■ **EXTRACTED DATA**:
*** Begin section ***
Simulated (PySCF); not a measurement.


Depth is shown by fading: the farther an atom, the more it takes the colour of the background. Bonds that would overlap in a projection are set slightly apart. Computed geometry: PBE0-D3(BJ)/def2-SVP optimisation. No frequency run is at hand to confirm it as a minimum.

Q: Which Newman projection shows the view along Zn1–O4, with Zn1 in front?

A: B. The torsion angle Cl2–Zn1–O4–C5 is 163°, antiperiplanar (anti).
*** End section ***

■ **TASK ITEM**:
Each line from the first line of the listing through the line with "Q: Which Newman" must be output exactly, both ends included, and no other line may appear.

■ **SOLUTION**:
Simulated (PySCF); not a measurement.


Depth is shown by fading: the farther an atom, the more it takes the colour of the background. Bonds that would overlap in a projection are set slightly apart. Computed geometry: PBE0-D3(BJ)/def2-SVP optimisation. No frequency run is at hand to confirm it as a minimum.

Q: Which Newman projection shows the view along Zn1–O4, with Zn1 in front?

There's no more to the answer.